= Assignment =
Write each line again exactly as it is, from the opening line of the records below through the one containing "Ansatz 0.2.0 |", and add nothing.

====================

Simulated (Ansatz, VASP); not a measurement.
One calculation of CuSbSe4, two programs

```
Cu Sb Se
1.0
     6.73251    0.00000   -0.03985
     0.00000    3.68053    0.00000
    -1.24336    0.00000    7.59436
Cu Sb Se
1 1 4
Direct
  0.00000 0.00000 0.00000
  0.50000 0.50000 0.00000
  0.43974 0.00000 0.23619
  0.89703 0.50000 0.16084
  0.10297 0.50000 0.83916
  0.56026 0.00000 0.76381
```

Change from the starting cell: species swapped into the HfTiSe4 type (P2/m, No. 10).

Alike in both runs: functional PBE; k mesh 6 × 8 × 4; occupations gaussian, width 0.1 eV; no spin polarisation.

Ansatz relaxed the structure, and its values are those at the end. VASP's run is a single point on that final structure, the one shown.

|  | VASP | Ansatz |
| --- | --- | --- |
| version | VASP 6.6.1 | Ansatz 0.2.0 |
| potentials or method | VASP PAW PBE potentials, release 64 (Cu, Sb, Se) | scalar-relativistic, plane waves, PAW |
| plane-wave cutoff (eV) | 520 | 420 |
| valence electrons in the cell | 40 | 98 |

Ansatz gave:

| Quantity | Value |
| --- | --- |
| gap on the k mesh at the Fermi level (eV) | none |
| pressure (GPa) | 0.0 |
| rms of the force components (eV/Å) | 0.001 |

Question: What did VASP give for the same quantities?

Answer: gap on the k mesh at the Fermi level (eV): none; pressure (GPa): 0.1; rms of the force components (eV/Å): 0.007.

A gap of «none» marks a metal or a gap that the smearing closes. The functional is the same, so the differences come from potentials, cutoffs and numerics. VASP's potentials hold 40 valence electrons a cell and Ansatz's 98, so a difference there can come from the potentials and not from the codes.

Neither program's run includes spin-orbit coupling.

====================

= Answer space =
Simulated (Ansatz, VASP); not a measurement.
One calculation of CuSbSe4, two programs

```
Cu Sb Se
1.0
     6.73251    0.00000   -0.03985
     0.00000    3.68053    0.00000
    -1.24336    0.00000    7.59436
Cu Sb Se
1 1 4
Direct
  0.00000 0.00000 0.00000
  0.50000 0.50000 0.00000
  0.43974 0.00000 0.23619
  0.89703 0.50000 0.16084
  0.10297 0.50000 0.83916
  0.56026 0.00000 0.76381
```

Change from the starting cell: species swapped into the HfTiSe4 type (P2/m, No. 10).

Alike in both runs: functional PBE; k mesh 6 × 8 × 4; occupations gaussian, width 0.1 eV; no spin polarisation.

Ansatz relaxed the structure, and its values are those at the end. VASP's run is a single point on that final structure, the one shown.

|  | VASP | Ansatz |
| --- | --- | --- |
| version | VASP 6.6.1 | Ansatz 0.2.0 |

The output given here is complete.